*** Material supplied ***

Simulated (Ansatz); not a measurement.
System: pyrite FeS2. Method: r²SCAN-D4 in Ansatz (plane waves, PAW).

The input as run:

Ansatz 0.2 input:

***

Assignment: Each entry above is to be set down again in exactly the same words.

Task result:
Simulated (Ansatz); not a measurement.
System: pyrite FeS2. Method: r²SCAN-D4 in Ansatz (plane waves, PAW).

The input as run:

Ansatz 0.2 input:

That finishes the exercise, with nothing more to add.